_ACTION ITEM_
Please write each record out again word for word.

====== DATASET ======

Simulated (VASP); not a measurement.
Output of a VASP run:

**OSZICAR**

======

_WRITTEN ANSWER_
Simulated (VASP); not a measurement.
Output of a VASP run:

**OSZICAR**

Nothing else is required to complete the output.